§ §

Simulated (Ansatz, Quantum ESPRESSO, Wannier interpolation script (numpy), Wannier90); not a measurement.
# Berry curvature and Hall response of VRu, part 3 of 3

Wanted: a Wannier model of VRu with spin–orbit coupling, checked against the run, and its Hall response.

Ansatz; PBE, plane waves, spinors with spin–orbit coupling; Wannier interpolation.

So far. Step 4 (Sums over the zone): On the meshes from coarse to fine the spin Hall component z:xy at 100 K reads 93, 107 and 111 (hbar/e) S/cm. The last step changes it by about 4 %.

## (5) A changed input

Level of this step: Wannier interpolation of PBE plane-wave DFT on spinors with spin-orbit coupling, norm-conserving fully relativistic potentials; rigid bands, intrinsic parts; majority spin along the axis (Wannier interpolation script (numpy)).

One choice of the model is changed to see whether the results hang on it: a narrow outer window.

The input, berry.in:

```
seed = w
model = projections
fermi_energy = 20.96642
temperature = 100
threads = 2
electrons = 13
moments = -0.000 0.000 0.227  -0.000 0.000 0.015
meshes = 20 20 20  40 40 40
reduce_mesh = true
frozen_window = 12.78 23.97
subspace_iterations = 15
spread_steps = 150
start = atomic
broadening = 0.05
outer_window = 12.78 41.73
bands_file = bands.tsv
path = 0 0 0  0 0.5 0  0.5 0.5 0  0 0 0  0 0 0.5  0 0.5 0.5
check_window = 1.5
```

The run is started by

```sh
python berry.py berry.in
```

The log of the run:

§ §

Work item =
Using the records above, write out exactly the lines between the one holding "So far. Step" and the one holding "Level of this", inclusive; leave everything else out.

Reply =
So far. Step 4 (Sums over the zone): On the meshes from coarse to fine the spin Hall component z:xy at 100 K reads 93, 107 and 111 (hbar/e) S/cm. The last step changes it by about 4 %.

## (5) A changed input

Level of this step: Wannier interpolation of PBE plane-wave DFT on spinors with spin-orbit coupling, norm-conserving fully relativistic potentials; rigid bands, intrinsic parts; majority spin along the axis (Wannier interpolation script (numpy)).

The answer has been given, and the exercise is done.